○ ○ ○ ○ ○

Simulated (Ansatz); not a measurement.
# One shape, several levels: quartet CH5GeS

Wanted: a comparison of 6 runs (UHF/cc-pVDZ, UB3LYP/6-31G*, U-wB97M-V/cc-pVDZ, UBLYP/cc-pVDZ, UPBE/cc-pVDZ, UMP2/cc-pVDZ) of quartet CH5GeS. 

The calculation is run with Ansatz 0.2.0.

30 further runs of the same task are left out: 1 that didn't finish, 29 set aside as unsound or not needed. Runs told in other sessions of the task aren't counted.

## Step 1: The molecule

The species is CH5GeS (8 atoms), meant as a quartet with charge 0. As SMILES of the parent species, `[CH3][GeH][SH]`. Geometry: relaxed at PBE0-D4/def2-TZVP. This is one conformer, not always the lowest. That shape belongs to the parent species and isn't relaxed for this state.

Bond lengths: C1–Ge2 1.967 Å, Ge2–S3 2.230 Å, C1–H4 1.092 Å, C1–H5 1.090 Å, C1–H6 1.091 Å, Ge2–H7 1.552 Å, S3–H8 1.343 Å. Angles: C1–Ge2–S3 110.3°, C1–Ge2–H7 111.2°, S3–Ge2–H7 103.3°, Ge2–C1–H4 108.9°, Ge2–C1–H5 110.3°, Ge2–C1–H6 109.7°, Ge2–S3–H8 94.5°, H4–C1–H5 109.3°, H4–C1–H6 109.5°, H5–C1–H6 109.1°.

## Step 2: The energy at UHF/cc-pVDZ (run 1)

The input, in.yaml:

○ ○ ○ ○ ○

* _Work item_
Copy out every entry above exactly.

* _Worked solution_
Simulated (Ansatz); not a measurement.
# One shape, several levels: quartet CH5GeS

Wanted: a comparison of 6 runs (UHF/cc-pVDZ, UB3LYP/6-31G*, U-wB97M-V/cc-pVDZ, UBLYP/cc-pVDZ, UPBE/cc-pVDZ, UMP2/cc-pVDZ) of quartet CH5GeS. 

The calculation is run with Ansatz 0.2.0.

30 further runs of the same task are left out: 1 that didn't finish, 29 set aside as unsound or not needed. Runs told in other sessions of the task aren't counted.

## Step 1: The molecule

The species is CH5GeS (8 atoms), meant as a quartet with charge 0. As SMILES of the parent species, `[CH3][GeH][SH]`. Geometry: relaxed at PBE0-D4/def2-TZVP. This is one conformer, not always the lowest. That shape belongs to the parent species and isn't relaxed for this state.

Bond lengths: C1–Ge2 1.967 Å, Ge2–S3 2.230 Å, C1–H4 1.092 Å, C1–H5 1.090 Å, C1–H6 1.091 Å, Ge2–H7 1.552 Å, S3–H8 1.343 Å. Angles: C1–Ge2–S3 110.3°, C1–Ge2–H7 111.2°, S3–Ge2–H7 103.3°, Ge2–C1–H4 108.9°, Ge2–C1–H5 110.3°, Ge2–C1–H6 109.7°, Ge2–S3–H8 94.5°, H4–C1–H5 109.3°, H4–C1–H6 109.5°, H5–C1–H6 109.1°.

## Step 2: The energy at UHF/cc-pVDZ (run 1)

The input, in.yaml:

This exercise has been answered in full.